Material supplied:
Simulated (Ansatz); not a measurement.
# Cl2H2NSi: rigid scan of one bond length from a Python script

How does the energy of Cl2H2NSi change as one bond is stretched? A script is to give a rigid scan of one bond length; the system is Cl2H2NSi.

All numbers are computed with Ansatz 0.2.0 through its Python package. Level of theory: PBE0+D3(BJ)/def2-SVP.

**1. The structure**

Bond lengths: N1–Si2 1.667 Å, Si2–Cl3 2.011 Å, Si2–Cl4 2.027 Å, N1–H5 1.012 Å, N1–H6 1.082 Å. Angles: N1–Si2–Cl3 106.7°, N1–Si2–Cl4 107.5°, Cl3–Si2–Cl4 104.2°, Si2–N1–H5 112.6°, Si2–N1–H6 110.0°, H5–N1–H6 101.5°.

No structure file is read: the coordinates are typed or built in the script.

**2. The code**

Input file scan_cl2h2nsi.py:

Required action: What is asked for is an exact copy of the lines above from the one containing "How does the" through the one containing "All numbers are", and only those.

Exercise answer:
How does the energy of Cl2H2NSi change as one bond is stretched? A script is to give a rigid scan of one bond length; the system is Cl2H2NSi.

All numbers are computed with Ansatz 0.2.0 through its Python package. Level of theory: PBE0+D3(BJ)/def2-SVP.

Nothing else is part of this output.